The records below need to be copied in full. Match them exactly.

=== Extracted data ===
- - - - - - -

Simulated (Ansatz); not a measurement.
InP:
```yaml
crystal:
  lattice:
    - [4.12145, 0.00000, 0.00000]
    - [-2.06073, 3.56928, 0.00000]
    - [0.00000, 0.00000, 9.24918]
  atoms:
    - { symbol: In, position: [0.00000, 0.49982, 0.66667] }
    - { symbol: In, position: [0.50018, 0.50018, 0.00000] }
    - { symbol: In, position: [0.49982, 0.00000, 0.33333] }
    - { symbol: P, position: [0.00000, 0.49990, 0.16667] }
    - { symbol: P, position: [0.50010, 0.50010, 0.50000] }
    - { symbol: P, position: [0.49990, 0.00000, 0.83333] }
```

- - - - - - -

=== Exercise output ===
Simulated (Ansatz); not a measurement.
InP:
```yaml
crystal:
  lattice:
    - [4.12145, 0.00000, 0.00000]
    - [-2.06073, 3.56928, 0.00000]
    - [0.00000, 0.00000, 9.24918]
  atoms:
    - { symbol: In, position: [0.00000, 0.49982, 0.66667] }
    - { symbol: In, position: [0.50018, 0.50018, 0.00000] }
    - { symbol: In, position: [0.49982, 0.00000, 0.33333] }
    - { symbol: P, position: [0.00000, 0.49990, 0.16667] }
    - { symbol: P, position: [0.50010, 0.50010, 0.50000] }
    - { symbol: P, position: [0.49990, 0.00000, 0.83333] }
```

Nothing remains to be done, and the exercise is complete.